▶ **REQUIREMENT**
Beginning at the line containing "- HOMO energy (Kohn–Sham orbital): −5.62 eV" in the material below and ending at the line containing "- HOMO–LUMO gap: 3.72 eV", return each line exactly and add nothing.

▶ **RECORD EXTRACTS**
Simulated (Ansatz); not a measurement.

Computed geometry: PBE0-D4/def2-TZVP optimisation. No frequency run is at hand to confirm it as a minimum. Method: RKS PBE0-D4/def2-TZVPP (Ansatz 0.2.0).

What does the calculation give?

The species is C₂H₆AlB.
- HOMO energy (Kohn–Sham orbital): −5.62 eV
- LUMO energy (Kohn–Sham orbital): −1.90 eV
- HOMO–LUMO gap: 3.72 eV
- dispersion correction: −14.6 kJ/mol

▶ **ANSWER AREA**
- HOMO energy (Kohn–Sham orbital): −5.62 eV
- LUMO energy (Kohn–Sham orbital): −1.90 eV
- HOMO–LUMO gap: 3.72 eV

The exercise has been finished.